|---|

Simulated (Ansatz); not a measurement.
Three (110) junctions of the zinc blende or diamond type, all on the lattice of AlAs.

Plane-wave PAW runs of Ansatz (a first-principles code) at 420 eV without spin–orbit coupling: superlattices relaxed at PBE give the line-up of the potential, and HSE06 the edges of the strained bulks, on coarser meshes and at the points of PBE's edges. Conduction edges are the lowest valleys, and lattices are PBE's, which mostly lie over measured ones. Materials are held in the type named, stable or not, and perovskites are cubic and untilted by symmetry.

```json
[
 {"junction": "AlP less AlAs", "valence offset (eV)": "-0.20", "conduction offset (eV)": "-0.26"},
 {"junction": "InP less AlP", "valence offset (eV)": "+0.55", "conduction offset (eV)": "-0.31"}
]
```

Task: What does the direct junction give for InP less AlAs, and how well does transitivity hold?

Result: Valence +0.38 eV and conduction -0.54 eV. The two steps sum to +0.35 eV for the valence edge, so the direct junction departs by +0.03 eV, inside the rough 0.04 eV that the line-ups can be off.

|---|

- [WORK REQUEST]: Will you return exactly the lines above from the one with "Plane-wave PAW runs" down to the one with "Task: What does", counting both as part of the range?

- [ANSWER BOX]:
Plane-wave PAW runs of Ansatz (a first-principles code) at 420 eV without spin–orbit coupling: superlattices relaxed at PBE give the line-up of the potential, and HSE06 the edges of the strained bulks, on coarser meshes and at the points of PBE's edges. Conduction edges are the lowest valleys, and lattices are PBE's, which mostly lie over measured ones. Materials are held in the type named, stable or not, and perovskites are cubic and untilted by symmetry.

```json
[
 {"junction": "AlP less AlAs", "valence offset (eV)": "-0.20", "conduction offset (eV)": "-0.26"},
 {"junction": "InP less AlP", "valence offset (eV)": "+0.55", "conduction offset (eV)": "-0.31"}
]
```

Task: What does the direct junction give for InP less AlAs, and how well does transitivity hold?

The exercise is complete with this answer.